## EXERCISE
Look through the listing below and write out exactly the lines from the line with "Work out the structure from the coordinates." to the line with "It has 6 atoms: 3", both included, and no others.

--- DATA EXCERPTS Enclosed Below ---
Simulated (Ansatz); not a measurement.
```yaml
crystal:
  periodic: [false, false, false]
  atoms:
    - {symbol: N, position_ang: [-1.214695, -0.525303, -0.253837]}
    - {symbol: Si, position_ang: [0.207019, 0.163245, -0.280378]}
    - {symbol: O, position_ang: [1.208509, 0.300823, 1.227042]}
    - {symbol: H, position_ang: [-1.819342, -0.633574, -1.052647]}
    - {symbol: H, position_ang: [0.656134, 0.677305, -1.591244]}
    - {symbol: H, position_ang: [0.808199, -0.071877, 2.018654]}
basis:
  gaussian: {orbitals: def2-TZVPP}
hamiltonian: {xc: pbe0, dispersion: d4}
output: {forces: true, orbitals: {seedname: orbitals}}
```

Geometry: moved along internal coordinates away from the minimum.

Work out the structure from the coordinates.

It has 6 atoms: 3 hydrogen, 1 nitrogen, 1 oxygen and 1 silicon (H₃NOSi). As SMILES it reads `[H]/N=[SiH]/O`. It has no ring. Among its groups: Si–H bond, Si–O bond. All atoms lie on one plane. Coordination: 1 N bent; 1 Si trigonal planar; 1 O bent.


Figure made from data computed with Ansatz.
--- End of Enclosed DATA EXCERPTS ---

## RESPONSE
Work out the structure from the coordinates.

It has 6 atoms: 3 hydrogen, 1 nitrogen, 1 oxygen and 1 silicon (H₃NOSi). As SMILES it reads `[H]/N=[SiH]/O`. It has no ring. Among its groups: Si–H bond, Si–O bond. All atoms lie on one plane. Coordination: 1 N bent; 1 Si trigonal planar; 1 O bent.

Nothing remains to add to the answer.